> _Work request_:
Write out the data exactly from its first line onward, ending with the line in which "# Cu5Er, r2SCAN: a" appears.

·····

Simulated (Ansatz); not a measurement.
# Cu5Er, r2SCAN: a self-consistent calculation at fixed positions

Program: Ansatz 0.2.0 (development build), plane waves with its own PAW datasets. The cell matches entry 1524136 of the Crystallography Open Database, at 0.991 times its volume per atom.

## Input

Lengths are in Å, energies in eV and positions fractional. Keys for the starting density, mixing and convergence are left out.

·····

> _Written response_:
Simulated (Ansatz); not a measurement.
# Cu5Er, r2SCAN: a self-consistent calculation at fixed positions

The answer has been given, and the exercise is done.